* * * *
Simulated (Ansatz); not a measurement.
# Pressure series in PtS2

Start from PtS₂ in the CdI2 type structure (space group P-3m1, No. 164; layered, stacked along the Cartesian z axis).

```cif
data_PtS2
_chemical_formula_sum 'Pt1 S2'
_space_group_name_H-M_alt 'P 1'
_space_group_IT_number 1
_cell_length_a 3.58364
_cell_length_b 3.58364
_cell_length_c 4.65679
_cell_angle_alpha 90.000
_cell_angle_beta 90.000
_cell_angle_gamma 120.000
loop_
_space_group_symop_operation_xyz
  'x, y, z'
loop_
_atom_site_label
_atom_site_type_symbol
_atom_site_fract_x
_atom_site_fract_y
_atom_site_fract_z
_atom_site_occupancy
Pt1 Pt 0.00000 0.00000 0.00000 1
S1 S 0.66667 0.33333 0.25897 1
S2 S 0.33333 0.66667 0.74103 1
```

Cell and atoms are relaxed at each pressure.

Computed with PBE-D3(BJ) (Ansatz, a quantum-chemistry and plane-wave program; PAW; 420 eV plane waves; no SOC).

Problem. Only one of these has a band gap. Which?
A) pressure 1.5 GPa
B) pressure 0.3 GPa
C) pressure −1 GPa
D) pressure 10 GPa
* * * *

Return all of the data word for word.

Simulated (Ansatz); not a measurement.
# Pressure series in PtS2

Start from PtS₂ in the CdI2 type structure (space group P-3m1, No. 164; layered, stacked along the Cartesian z axis).

```cif
data_PtS2
_chemical_formula_sum 'Pt1 S2'
_space_group_name_H-M_alt 'P 1'
_space_group_IT_number 1
_cell_length_a 3.58364
_cell_length_b 3.58364
_cell_length_c 4.65679
_cell_angle_alpha 90.000
_cell_angle_beta 90.000
_cell_angle_gamma 120.000
loop_
_space_group_symop_operation_xyz
  'x, y, z'
loop_
_atom_site_label
_atom_site_type_symbol
_atom_site_fract_x
_atom_site_fract_y
_atom_site_fract_z
_atom_site_occupancy
Pt1 Pt 0.00000 0.00000 0.00000 1
S1 S 0.66667 0.33333 0.25897 1
S2 S 0.33333 0.66667 0.74103 1
```

Cell and atoms are relaxed at each pressure.

Computed with PBE-D3(BJ) (Ansatz, a quantum-chemistry and plane-wave program; PAW; 420 eV plane waves; no SOC).

Problem. Only one of these has a band gap. Which?
A) pressure 1.5 GPa
B) pressure 0.3 GPa
C) pressure −1 GPa
D) pressure 10 GPa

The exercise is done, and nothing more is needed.